*Activity*. Repeat the data that follows, keeping every character intact.

+ + + + +

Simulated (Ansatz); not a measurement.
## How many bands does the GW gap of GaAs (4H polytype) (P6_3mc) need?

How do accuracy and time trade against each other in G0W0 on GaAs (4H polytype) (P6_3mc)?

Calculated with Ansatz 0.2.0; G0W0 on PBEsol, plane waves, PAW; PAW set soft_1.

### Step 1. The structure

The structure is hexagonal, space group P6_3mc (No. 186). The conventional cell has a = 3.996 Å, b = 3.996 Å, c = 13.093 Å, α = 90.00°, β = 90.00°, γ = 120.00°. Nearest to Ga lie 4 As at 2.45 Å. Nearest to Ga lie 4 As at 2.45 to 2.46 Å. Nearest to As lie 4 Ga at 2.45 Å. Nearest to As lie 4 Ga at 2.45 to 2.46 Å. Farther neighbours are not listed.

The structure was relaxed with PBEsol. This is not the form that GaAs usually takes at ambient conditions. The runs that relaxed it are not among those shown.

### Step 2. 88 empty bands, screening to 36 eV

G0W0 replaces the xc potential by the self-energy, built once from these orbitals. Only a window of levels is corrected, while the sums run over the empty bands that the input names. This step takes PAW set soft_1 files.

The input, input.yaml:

+ + + + +

*Exercise result*.
Simulated (Ansatz); not a measurement.
## How many bands does the GW gap of GaAs (4H polytype) (P6_3mc) need?

How do accuracy and time trade against each other in G0W0 on GaAs (4H polytype) (P6_3mc)?

Calculated with Ansatz 0.2.0; G0W0 on PBEsol, plane waves, PAW; PAW set soft_1.

### Step 1. The structure

The structure is hexagonal, space group P6_3mc (No. 186). The conventional cell has a = 3.996 Å, b = 3.996 Å, c = 13.093 Å, α = 90.00°, β = 90.00°, γ = 120.00°. Nearest to Ga lie 4 As at 2.45 Å. Nearest to Ga lie 4 As at 2.45 to 2.46 Å. Nearest to As lie 4 Ga at 2.45 Å. Nearest to As lie 4 Ga at 2.45 to 2.46 Å. Farther neighbours are not listed.

The structure was relaxed with PBEsol. This is not the form that GaAs usually takes at ambient conditions. The runs that relaxed it are not among those shown.

### Step 2. 88 empty bands, screening to 36 eV

G0W0 replaces the xc potential by the self-energy, built once from these orbitals. Only a window of levels is corrected, while the sums run over the empty bands that the input names. This step takes PAW set soft_1 files.

The input, input.yaml:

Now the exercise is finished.